▶ _Dataset records_:
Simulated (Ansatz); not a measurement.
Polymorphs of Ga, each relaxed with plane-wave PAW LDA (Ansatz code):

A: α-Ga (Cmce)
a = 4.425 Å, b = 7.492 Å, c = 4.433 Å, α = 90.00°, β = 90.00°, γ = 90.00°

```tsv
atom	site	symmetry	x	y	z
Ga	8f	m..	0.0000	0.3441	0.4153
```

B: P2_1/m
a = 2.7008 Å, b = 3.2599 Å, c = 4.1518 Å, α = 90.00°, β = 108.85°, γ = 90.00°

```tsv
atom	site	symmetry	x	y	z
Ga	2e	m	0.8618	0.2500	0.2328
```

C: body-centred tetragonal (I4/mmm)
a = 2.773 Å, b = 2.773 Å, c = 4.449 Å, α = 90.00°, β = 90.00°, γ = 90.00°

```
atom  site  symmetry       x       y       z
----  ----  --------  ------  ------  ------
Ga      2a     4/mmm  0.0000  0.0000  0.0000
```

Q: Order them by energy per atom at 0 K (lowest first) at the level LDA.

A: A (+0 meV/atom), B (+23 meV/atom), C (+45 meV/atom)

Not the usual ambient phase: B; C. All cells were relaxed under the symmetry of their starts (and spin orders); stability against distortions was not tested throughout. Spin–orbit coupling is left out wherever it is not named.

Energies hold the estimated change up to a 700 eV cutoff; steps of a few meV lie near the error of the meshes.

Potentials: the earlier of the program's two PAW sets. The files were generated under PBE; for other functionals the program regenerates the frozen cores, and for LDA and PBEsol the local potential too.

▶ _Task item_: Only those lines of the entries above that run from the line containing "A: α-Ga (Cmce)" to the line containing "Energies hold the", both included, should be transcribed exactly.

▶ _Your response_:
A: α-Ga (Cmce)
a = 4.425 Å, b = 7.492 Å, c = 4.433 Å, α = 90.00°, β = 90.00°, γ = 90.00°

```tsv
atom	site	symmetry	x	y	z
Ga	8f	m..	0.0000	0.3441	0.4153
```

B: P2_1/m
a = 2.7008 Å, b = 3.2599 Å, c = 4.1518 Å, α = 90.00°, β = 108.85°, γ = 90.00°

```tsv
atom	site	symmetry	x	y	z
Ga	2e	m	0.8618	0.2500	0.2328
```

C: body-centred tetragonal (I4/mmm)
a = 2.773 Å, b = 2.773 Å, c = 4.449 Å, α = 90.00°, β = 90.00°, γ = 90.00°

```
atom  site  symmetry       x       y       z
----  ----  --------  ------  ------  ------
Ga      2a     4/mmm  0.0000  0.0000  0.0000
```

Q: Order them by energy per atom at 0 K (lowest first) at the level LDA.

A: A (+0 meV/atom), B (+23 meV/atom), C (+45 meV/atom)

Not the usual ambient phase: B; C. All cells were relaxed under the symmetry of their starts (and spin orders); stability against distortions was not tested throughout. Spin–orbit coupling is left out wherever it is not named.

Energies hold the estimated change up to a 700 eV cutoff; steps of a few meV lie near the error of the meshes.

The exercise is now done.